REQUIRED ACTION >>
Restate the records below word for word.

INFORMATION PROVIDED >>
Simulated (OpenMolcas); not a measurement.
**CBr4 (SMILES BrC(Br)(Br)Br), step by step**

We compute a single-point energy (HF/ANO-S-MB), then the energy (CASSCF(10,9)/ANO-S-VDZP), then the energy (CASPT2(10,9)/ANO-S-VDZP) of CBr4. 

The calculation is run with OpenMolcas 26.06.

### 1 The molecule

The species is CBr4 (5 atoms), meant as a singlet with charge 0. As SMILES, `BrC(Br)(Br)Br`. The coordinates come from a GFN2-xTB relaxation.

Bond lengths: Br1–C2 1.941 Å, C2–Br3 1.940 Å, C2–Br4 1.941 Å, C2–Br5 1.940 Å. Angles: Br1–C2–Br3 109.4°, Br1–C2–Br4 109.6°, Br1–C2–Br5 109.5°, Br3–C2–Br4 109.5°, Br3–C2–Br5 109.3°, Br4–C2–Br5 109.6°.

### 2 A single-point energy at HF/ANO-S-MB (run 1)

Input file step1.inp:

RESPONSE AREA >>
Simulated (OpenMolcas); not a measurement.
**CBr4 (SMILES BrC(Br)(Br)Br), step by step**

We compute a single-point energy (HF/ANO-S-MB), then the energy (CASSCF(10,9)/ANO-S-VDZP), then the energy (CASPT2(10,9)/ANO-S-VDZP) of CBr4. 

The calculation is run with OpenMolcas 26.06.

### 1 The molecule

The species is CBr4 (5 atoms), meant as a singlet with charge 0. As SMILES, `BrC(Br)(Br)Br`. The coordinates come from a GFN2-xTB relaxation.

Bond lengths: Br1–C2 1.941 Å, C2–Br3 1.940 Å, C2–Br4 1.941 Å, C2–Br5 1.940 Å. Angles: Br1–C2–Br3 109.4°, Br1–C2–Br4 109.6°, Br1–C2–Br5 109.5°, Br3–C2–Br4 109.5°, Br3–C2–Br5 109.3°, Br4–C2–Br5 109.6°.

### 2 A single-point energy at HF/ANO-S-MB (run 1)

Input file step1.inp:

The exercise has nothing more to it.